### Requirement
Copy exactly, please, each line of the data below until the line that contains "O2–C2–C3 | 107.9 |" has been copied, beginning at the top.

### Records provided
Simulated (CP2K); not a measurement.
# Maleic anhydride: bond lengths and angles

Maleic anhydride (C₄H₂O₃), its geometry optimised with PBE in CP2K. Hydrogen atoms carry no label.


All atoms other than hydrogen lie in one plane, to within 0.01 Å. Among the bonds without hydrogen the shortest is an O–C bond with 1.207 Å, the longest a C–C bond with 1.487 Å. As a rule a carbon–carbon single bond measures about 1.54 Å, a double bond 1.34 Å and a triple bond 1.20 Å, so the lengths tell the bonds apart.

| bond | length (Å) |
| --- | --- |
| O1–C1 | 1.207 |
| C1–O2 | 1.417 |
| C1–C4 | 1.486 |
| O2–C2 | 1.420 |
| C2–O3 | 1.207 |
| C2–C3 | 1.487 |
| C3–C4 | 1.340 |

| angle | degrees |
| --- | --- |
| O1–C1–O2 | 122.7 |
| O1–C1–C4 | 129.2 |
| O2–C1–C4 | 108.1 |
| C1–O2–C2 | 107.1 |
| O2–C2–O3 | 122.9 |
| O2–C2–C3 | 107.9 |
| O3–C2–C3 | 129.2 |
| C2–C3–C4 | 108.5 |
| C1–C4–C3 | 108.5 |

### Task response
Simulated (CP2K); not a measurement.
# Maleic anhydride: bond lengths and angles

Maleic anhydride (C₄H₂O₃), its geometry optimised with PBE in CP2K. Hydrogen atoms carry no label.


All atoms other than hydrogen lie in one plane, to within 0.01 Å. Among the bonds without hydrogen the shortest is an O–C bond with 1.207 Å, the longest a C–C bond with 1.487 Å. As a rule a carbon–carbon single bond measures about 1.54 Å, a double bond 1.34 Å and a triple bond 1.20 Å, so the lengths tell the bonds apart.

| bond | length (Å) |
| --- | --- |
| O1–C1 | 1.207 |
| C1–O2 | 1.417 |
| C1–C4 | 1.486 |
| O2–C2 | 1.420 |
| C2–O3 | 1.207 |
| C2–C3 | 1.487 |
| C3–C4 | 1.340 |

| angle | degrees |
| --- | --- |
| O1–C1–O2 | 122.7 |
| O1–C1–C4 | 129.2 |
| O2–C1–C4 | 108.1 |
| C1–O2–C2 | 107.1 |
| O2–C2–O3 | 122.9 |
| O2–C2–C3 | 107.9 |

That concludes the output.